__Work item__: Transcribe every line of the entries exactly.

Exercise data Block Start
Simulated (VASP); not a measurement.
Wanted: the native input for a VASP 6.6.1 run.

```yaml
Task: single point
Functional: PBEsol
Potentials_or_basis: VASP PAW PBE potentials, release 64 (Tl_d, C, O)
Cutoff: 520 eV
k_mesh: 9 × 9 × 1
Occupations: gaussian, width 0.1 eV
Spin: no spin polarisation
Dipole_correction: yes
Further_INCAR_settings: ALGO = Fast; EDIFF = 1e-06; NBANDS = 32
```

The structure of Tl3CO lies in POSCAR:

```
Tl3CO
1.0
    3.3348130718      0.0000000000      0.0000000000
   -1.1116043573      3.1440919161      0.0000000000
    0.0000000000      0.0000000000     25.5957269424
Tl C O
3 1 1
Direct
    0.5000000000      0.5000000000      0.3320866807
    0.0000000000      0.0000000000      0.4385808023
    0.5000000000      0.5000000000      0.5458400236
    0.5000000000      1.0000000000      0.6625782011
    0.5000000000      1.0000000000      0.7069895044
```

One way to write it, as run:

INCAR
Exercise data Block End

__Task solution__:
Simulated (VASP); not a measurement.
Wanted: the native input for a VASP 6.6.1 run.

```yaml
Task: single point
Functional: PBEsol
Potentials_or_basis: VASP PAW PBE potentials, release 64 (Tl_d, C, O)
Cutoff: 520 eV
k_mesh: 9 × 9 × 1
Occupations: gaussian, width 0.1 eV
Spin: no spin polarisation
Dipole_correction: yes
Further_INCAR_settings: ALGO = Fast; EDIFF = 1e-06; NBANDS = 32
```

The structure of Tl3CO lies in POSCAR:

```
Tl3CO
1.0
    3.3348130718      0.0000000000      0.0000000000
   -1.1116043573      3.1440919161      0.0000000000
    0.0000000000      0.0000000000     25.5957269424
Tl C O
3 1 1
Direct
    0.5000000000      0.5000000000      0.3320866807
    0.0000000000      0.0000000000      0.4385808023
    0.5000000000      0.5000000000      0.5458400236
    0.5000000000      1.0000000000      0.6625782011
    0.5000000000      1.0000000000      0.7069895044
```

One way to write it, as run:

INCAR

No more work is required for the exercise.